Supplied information:
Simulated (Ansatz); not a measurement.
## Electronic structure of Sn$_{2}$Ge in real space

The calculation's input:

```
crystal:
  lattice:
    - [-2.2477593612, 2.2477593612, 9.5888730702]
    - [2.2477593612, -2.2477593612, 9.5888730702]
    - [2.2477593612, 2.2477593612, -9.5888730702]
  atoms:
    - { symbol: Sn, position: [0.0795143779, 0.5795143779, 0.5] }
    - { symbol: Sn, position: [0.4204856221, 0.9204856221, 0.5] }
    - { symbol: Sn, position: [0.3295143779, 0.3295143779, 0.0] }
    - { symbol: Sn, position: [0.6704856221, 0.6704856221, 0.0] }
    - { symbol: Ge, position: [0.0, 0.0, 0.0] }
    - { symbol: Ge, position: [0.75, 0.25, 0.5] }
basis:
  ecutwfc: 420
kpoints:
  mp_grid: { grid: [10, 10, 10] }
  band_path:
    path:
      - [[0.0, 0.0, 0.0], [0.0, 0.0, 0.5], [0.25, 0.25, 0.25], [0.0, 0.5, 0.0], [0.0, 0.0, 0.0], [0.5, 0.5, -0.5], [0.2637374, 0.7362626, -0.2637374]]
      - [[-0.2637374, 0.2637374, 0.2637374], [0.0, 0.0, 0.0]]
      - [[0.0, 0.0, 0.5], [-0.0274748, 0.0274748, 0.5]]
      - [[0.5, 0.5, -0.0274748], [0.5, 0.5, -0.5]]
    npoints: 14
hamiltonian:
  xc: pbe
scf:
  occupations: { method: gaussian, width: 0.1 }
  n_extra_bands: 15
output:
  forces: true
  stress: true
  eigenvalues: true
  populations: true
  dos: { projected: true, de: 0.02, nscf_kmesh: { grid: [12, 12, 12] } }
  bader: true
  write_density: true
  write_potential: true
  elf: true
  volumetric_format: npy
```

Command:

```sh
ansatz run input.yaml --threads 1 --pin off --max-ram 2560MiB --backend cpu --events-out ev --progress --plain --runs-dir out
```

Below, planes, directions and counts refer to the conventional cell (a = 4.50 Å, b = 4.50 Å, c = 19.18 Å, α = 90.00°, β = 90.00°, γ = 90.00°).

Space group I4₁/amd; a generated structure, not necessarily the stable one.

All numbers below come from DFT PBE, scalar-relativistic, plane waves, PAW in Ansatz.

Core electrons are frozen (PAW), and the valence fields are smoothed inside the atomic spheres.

Assignment:
Look back at the data above. Transcribe exactly the lines starting at the line that contains "## Electronic structure" and ending at the line that contains "All numbers below".

Reply:
## Electronic structure of Sn$_{2}$Ge in real space

The calculation's input:

```
crystal:
  lattice:
    - [-2.2477593612, 2.2477593612, 9.5888730702]
    - [2.2477593612, -2.2477593612, 9.5888730702]
    - [2.2477593612, 2.2477593612, -9.5888730702]
  atoms:
    - { symbol: Sn, position: [0.0795143779, 0.5795143779, 0.5] }
    - { symbol: Sn, position: [0.4204856221, 0.9204856221, 0.5] }
    - { symbol: Sn, position: [0.3295143779, 0.3295143779, 0.0] }
    - { symbol: Sn, position: [0.6704856221, 0.6704856221, 0.0] }
    - { symbol: Ge, position: [0.0, 0.0, 0.0] }
    - { symbol: Ge, position: [0.75, 0.25, 0.5] }
basis:
  ecutwfc: 420
kpoints:
  mp_grid: { grid: [10, 10, 10] }
  band_path:
    path:
      - [[0.0, 0.0, 0.0], [0.0, 0.0, 0.5], [0.25, 0.25, 0.25], [0.0, 0.5, 0.0], [0.0, 0.0, 0.0], [0.5, 0.5, -0.5], [0.2637374, 0.7362626, -0.2637374]]
      - [[-0.2637374, 0.2637374, 0.2637374], [0.0, 0.0, 0.0]]
      - [[0.0, 0.0, 0.5], [-0.0274748, 0.0274748, 0.5]]
      - [[0.5, 0.5, -0.0274748], [0.5, 0.5, -0.5]]
    npoints: 14
hamiltonian:
  xc: pbe
scf:
  occupations: { method: gaussian, width: 0.1 }
  n_extra_bands: 15
output:
  forces: true
  stress: true
  eigenvalues: true
  populations: true
  dos: { projected: true, de: 0.02, nscf_kmesh: { grid: [12, 12, 12] } }
  bader: true
  write_density: true
  write_potential: true
  elf: true
  volumetric_format: npy
```

Command:

```sh
ansatz run input.yaml --threads 1 --pin off --max-ram 2560MiB --backend cpu --events-out ev --progress --plain --runs-dir out
```

Below, planes, directions and counts refer to the conventional cell (a = 4.50 Å, b = 4.50 Å, c = 19.18 Å, α = 90.00°, β = 90.00°, γ = 90.00°).

Space group I4₁/amd; a generated structure, not necessarily the stable one.

All numbers below come from DFT PBE, scalar-relativistic, plane waves, PAW in Ansatz.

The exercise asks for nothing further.